● WORK INSTRUCTION:
Starting at the top of the data and ending with the line that holds "The run did not end well.", transcribe each line exactly; include both ends.

☆ ☆ ☆
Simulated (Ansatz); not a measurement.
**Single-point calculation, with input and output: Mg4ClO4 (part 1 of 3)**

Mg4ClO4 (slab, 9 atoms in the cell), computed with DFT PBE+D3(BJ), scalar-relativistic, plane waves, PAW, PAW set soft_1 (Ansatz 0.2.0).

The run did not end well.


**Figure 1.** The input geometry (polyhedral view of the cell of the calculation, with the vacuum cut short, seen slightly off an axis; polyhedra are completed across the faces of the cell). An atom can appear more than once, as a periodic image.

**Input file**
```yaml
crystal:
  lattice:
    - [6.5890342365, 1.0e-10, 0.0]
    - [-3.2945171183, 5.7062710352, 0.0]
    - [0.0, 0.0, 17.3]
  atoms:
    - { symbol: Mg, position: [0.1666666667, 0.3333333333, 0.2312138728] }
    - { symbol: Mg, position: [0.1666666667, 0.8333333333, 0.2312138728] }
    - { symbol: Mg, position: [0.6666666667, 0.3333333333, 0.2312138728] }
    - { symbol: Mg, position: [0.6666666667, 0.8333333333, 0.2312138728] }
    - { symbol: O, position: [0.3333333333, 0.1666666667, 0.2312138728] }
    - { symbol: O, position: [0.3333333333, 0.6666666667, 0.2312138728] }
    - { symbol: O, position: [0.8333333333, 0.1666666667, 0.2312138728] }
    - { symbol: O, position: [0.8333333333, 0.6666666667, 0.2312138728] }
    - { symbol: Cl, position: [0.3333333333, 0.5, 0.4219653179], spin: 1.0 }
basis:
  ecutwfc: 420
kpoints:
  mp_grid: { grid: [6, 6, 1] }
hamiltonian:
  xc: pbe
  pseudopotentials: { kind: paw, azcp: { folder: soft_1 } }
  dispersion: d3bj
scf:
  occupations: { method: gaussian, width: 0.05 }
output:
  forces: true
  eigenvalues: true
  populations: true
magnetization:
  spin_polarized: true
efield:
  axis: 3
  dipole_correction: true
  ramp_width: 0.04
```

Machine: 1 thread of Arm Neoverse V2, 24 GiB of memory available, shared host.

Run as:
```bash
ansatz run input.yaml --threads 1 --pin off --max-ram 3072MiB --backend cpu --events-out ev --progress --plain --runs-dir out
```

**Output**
☆ ☆ ☆

● YOUR RESPONSE:
Simulated (Ansatz); not a measurement.
**Single-point calculation, with input and output: Mg4ClO4 (part 1 of 3)**

Mg4ClO4 (slab, 9 atoms in the cell), computed with DFT PBE+D3(BJ), scalar-relativistic, plane waves, PAW, PAW set soft_1 (Ansatz 0.2.0).

The run did not end well.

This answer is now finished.